▸ Work item
Please return the lines of the data below, word for word, from the first line through the line containing "The run could".

▸ Extracted entries
※

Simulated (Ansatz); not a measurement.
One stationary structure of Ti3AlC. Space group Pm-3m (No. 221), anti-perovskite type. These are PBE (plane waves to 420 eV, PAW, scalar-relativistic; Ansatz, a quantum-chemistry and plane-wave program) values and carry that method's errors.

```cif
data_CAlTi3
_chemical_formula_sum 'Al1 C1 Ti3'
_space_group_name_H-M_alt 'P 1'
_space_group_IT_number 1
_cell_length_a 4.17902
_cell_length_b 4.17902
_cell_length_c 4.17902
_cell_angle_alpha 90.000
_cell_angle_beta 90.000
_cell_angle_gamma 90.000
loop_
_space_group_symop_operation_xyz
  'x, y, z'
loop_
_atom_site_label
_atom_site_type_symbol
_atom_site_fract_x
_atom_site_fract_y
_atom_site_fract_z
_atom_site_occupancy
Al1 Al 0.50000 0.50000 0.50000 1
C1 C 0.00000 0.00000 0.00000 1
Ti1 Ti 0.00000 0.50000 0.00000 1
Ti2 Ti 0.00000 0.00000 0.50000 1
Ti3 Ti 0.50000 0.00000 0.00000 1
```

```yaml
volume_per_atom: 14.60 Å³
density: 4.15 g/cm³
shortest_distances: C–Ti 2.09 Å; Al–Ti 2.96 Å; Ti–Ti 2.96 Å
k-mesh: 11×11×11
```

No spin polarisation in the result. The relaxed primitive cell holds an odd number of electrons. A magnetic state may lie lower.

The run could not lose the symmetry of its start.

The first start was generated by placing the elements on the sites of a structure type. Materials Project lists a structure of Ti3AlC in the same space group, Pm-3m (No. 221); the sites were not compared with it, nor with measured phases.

※

▸ Exercise result
Simulated (Ansatz); not a measurement.
One stationary structure of Ti3AlC. Space group Pm-3m (No. 221), anti-perovskite type. These are PBE (plane waves to 420 eV, PAW, scalar-relativistic; Ansatz, a quantum-chemistry and plane-wave program) values and carry that method's errors.

```cif
data_CAlTi3
_chemical_formula_sum 'Al1 C1 Ti3'
_space_group_name_H-M_alt 'P 1'
_space_group_IT_number 1
_cell_length_a 4.17902
_cell_length_b 4.17902
_cell_length_c 4.17902
_cell_angle_alpha 90.000
_cell_angle_beta 90.000
_cell_angle_gamma 90.000
loop_
_space_group_symop_operation_xyz
  'x, y, z'
loop_
_atom_site_label
_atom_site_type_symbol
_atom_site_fract_x
_atom_site_fract_y
_atom_site_fract_z
_atom_site_occupancy
Al1 Al 0.50000 0.50000 0.50000 1
C1 C 0.00000 0.00000 0.00000 1
Ti1 Ti 0.00000 0.50000 0.00000 1
Ti2 Ti 0.00000 0.00000 0.50000 1
Ti3 Ti 0.50000 0.00000 0.00000 1
```

```yaml
volume_per_atom: 14.60 Å³
density: 4.15 g/cm³
shortest_distances: C–Ti 2.09 Å; Al–Ti 2.96 Å; Ti–Ti 2.96 Å
k-mesh: 11×11×11
```

No spin polarisation in the result. The relaxed primitive cell holds an odd number of electrons. A magnetic state may lie lower.

The run could not lose the symmetry of its start.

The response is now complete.